Give the lines below again exactly, starting with the line that holds "## ThSb (CuPt-type structure)" and going on through the line that holds "This is a trial".

————————

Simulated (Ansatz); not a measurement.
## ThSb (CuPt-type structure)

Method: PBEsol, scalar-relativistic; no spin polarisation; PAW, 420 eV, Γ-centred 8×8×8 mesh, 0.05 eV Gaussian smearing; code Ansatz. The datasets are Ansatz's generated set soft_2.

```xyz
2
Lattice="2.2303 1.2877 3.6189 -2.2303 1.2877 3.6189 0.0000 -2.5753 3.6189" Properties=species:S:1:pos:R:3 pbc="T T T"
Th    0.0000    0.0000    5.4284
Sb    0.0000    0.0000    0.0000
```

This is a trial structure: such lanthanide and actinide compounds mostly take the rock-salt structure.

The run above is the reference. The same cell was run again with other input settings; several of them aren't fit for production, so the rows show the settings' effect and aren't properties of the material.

————————

EXERCISE SOLUTION:
## ThSb (CuPt-type structure)

Method: PBEsol, scalar-relativistic; no spin polarisation; PAW, 420 eV, Γ-centred 8×8×8 mesh, 0.05 eV Gaussian smearing; code Ansatz. The datasets are Ansatz's generated set soft_2.

```xyz
2
Lattice="2.2303 1.2877 3.6189 -2.2303 1.2877 3.6189 0.0000 -2.5753 3.6189" Properties=species:S:1:pos:R:3 pbc="T T T"
Th    0.0000    0.0000    5.4284
Sb    0.0000    0.0000    0.0000
```

This is a trial structure: such lanthanide and actinide compounds mostly take the rock-salt structure.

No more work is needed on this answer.